_ACTIVITY_: Restate the material below word for word, from its first line to its last.

_DATA EXTRACT_:
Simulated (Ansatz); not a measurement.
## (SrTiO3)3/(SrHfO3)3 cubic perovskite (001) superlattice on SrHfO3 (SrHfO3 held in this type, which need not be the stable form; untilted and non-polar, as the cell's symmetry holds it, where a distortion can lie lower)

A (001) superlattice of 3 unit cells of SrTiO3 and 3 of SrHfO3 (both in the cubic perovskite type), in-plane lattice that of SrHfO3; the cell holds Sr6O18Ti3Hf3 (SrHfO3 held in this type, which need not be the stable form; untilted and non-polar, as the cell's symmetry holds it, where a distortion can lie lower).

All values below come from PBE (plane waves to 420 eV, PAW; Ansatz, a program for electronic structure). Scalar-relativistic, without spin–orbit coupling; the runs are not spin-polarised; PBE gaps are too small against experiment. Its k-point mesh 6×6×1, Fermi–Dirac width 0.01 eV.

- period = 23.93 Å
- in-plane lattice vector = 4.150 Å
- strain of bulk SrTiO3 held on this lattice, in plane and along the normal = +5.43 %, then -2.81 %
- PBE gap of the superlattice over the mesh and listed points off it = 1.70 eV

_ANSWER BOX_:
Simulated (Ansatz); not a measurement.
## (SrTiO3)3/(SrHfO3)3 cubic perovskite (001) superlattice on SrHfO3 (SrHfO3 held in this type, which need not be the stable form; untilted and non-polar, as the cell's symmetry holds it, where a distortion can lie lower)

A (001) superlattice of 3 unit cells of SrTiO3 and 3 of SrHfO3 (both in the cubic perovskite type), in-plane lattice that of SrHfO3; the cell holds Sr6O18Ti3Hf3 (SrHfO3 held in this type, which need not be the stable form; untilted and non-polar, as the cell's symmetry holds it, where a distortion can lie lower).

All values below come from PBE (plane waves to 420 eV, PAW; Ansatz, a program for electronic structure). Scalar-relativistic, without spin–orbit coupling; the runs are not spin-polarised; PBE gaps are too small against experiment. Its k-point mesh 6×6×1, Fermi–Dirac width 0.01 eV.

- period = 23.93 Å
- in-plane lattice vector = 4.150 Å
- strain of bulk SrTiO3 held on this lattice, in plane and along the normal = +5.43 %, then -2.81 %
- PBE gap of the superlattice over the mesh and listed points off it = 1.70 eV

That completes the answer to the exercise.